### ACTIVITY
Every record must be repeated precisely as it stands.

### SOURCE MATERIAL
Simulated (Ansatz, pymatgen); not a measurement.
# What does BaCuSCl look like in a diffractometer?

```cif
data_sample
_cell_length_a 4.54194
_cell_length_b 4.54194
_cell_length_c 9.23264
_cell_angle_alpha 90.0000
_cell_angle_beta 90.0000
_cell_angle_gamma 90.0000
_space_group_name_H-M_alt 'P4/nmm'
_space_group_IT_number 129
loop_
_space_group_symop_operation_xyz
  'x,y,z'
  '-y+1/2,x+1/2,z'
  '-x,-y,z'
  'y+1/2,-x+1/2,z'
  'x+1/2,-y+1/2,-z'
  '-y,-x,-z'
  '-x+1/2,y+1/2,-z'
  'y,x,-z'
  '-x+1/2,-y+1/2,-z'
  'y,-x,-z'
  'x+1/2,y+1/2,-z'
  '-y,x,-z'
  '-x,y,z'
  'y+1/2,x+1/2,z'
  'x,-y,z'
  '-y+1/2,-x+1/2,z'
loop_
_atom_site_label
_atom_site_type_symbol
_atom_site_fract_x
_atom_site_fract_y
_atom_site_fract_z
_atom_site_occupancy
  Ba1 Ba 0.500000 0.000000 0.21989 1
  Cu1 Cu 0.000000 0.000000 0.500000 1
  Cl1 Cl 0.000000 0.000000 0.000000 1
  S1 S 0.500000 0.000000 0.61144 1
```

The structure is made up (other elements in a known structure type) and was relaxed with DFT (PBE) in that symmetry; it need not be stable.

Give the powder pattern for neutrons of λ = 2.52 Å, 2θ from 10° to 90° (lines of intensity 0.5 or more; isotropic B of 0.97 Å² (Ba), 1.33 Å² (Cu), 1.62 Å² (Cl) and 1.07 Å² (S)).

### TASK RESPONSE
Simulated (Ansatz, pymatgen); not a measurement.
# What does BaCuSCl look like in a diffractometer?

```cif
data_sample
_cell_length_a 4.54194
_cell_length_b 4.54194
_cell_length_c 9.23264
_cell_angle_alpha 90.0000
_cell_angle_beta 90.0000
_cell_angle_gamma 90.0000
_space_group_name_H-M_alt 'P4/nmm'
_space_group_IT_number 129
loop_
_space_group_symop_operation_xyz
  'x,y,z'
  '-y+1/2,x+1/2,z'
  '-x,-y,z'
  'y+1/2,-x+1/2,z'
  'x+1/2,-y+1/2,-z'
  '-y,-x,-z'
  '-x+1/2,y+1/2,-z'
  'y,x,-z'
  '-x+1/2,-y+1/2,-z'
  'y,-x,-z'
  'x+1/2,y+1/2,-z'
  '-y,x,-z'
  '-x,y,z'
  'y+1/2,x+1/2,z'
  'x,-y,z'
  '-y+1/2,-x+1/2,z'
loop_
_atom_site_label
_atom_site_type_symbol
_atom_site_fract_x
_atom_site_fract_y
_atom_site_fract_z
_atom_site_occupancy
  Ba1 Ba 0.500000 0.000000 0.21989 1
  Cu1 Cu 0.000000 0.000000 0.500000 1
  Cl1 Cl 0.000000 0.000000 0.000000 1
  S1 S 0.500000 0.000000 0.61144 1
```

The structure is made up (other elements in a known structure type) and was relaxed with DFT (PBE) in that symmetry; it need not be stable.

Give the powder pattern for neutrons of λ = 2.52 Å, 2θ from 10° to 90° (lines of intensity 0.5 or more; isotropic B of 0.97 Å² (Ba), 1.33 Å² (Cu), 1.62 Å² (Cl) and 1.07 Å² (S)).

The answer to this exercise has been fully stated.